For this exercise, please reproduce the records below word for word, from the first line through the line with "Task: find the".

◆ ◆ ◆
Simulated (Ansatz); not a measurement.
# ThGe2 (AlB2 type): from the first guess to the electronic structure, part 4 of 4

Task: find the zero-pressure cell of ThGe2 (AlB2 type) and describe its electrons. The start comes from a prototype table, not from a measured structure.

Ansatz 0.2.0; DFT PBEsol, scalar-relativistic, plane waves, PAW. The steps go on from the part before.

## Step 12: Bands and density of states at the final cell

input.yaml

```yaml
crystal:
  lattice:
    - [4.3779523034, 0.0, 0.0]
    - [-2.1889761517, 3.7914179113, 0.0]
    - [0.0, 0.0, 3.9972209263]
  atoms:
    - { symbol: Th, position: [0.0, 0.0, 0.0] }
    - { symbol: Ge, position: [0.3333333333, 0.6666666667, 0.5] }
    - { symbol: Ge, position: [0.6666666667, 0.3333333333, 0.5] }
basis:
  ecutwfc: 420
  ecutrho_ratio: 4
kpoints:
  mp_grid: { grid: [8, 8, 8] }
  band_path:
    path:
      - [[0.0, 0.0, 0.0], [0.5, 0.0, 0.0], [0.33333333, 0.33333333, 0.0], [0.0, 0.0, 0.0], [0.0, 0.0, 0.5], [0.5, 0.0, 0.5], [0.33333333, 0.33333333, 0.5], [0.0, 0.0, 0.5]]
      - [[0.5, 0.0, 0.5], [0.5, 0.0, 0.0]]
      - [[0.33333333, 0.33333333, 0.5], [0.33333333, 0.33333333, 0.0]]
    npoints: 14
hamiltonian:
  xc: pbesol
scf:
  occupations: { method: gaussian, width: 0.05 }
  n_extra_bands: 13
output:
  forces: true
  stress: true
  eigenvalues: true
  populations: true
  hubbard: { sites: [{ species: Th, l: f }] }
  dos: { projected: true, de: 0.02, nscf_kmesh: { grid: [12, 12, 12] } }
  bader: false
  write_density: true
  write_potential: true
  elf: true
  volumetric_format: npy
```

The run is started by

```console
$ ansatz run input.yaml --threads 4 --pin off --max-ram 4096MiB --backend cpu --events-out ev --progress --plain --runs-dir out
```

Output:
◆ ◆ ◆

### Response
Simulated (Ansatz); not a measurement.
# ThGe2 (AlB2 type): from the first guess to the electronic structure, part 4 of 4

Task: find the zero-pressure cell of ThGe2 (AlB2 type) and describe its electrons. The start comes from a prototype table, not from a measured structure.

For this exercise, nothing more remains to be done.